Work request » Set down the entries once more, exactly as they are written.

Supplied material »
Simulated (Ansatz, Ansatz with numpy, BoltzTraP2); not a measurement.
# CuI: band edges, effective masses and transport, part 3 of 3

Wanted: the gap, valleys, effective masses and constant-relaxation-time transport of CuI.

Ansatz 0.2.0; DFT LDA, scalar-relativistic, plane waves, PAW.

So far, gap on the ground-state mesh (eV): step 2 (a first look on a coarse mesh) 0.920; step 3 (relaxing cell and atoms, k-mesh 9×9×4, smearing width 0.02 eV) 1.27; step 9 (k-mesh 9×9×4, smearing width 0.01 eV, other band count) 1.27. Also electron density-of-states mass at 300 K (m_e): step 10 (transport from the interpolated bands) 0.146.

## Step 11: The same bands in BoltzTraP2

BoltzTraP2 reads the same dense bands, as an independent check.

Task response »
Simulated (Ansatz, Ansatz with numpy, BoltzTraP2); not a measurement.
# CuI: band edges, effective masses and transport, part 3 of 3

Wanted: the gap, valleys, effective masses and constant-relaxation-time transport of CuI.

Ansatz 0.2.0; DFT LDA, scalar-relativistic, plane waves, PAW.

So far, gap on the ground-state mesh (eV): step 2 (a first look on a coarse mesh) 0.920; step 3 (relaxing cell and atoms, k-mesh 9×9×4, smearing width 0.02 eV) 1.27; step 9 (k-mesh 9×9×4, smearing width 0.01 eV, other band count) 1.27. Also electron density-of-states mass at 300 K (m_e): step 10 (transport from the interpolated bands) 0.146.

## Step 11: The same bands in BoltzTraP2

BoltzTraP2 reads the same dense bands, as an independent check.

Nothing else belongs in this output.